MATERIAL PROVIDED →
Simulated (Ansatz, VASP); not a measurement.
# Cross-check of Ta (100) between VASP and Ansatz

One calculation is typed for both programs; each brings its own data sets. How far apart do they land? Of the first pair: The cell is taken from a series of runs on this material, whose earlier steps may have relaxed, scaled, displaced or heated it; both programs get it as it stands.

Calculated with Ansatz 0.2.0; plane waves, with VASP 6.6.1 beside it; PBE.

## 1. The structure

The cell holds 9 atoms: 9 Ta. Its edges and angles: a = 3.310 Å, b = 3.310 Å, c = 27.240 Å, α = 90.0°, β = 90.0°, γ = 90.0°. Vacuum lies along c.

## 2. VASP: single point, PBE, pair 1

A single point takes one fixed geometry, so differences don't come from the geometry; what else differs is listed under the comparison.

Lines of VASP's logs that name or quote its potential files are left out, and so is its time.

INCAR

ASSIGNED TASK →
Up to and including the line that contains "Lines of VASP's", restate each line of the material above word for word, beginning with its first line.

PROBLEM SOLUTION →
Simulated (Ansatz, VASP); not a measurement.
# Cross-check of Ta (100) between VASP and Ansatz

One calculation is typed for both programs; each brings its own data sets. How far apart do they land? Of the first pair: The cell is taken from a series of runs on this material, whose earlier steps may have relaxed, scaled, displaced or heated it; both programs get it as it stands.

Calculated with Ansatz 0.2.0; plane waves, with VASP 6.6.1 beside it; PBE.

## 1. The structure

The cell holds 9 atoms: 9 Ta. Its edges and angles: a = 3.310 Å, b = 3.310 Å, c = 27.240 Å, α = 90.0°, β = 90.0°, γ = 90.0°. Vacuum lies along c.

## 2. VASP: single point, PBE, pair 1

A single point takes one fixed geometry, so differences don't come from the geometry; what else differs is listed under the comparison.

Lines of VASP's logs that name or quote its potential files are left out, and so is its time.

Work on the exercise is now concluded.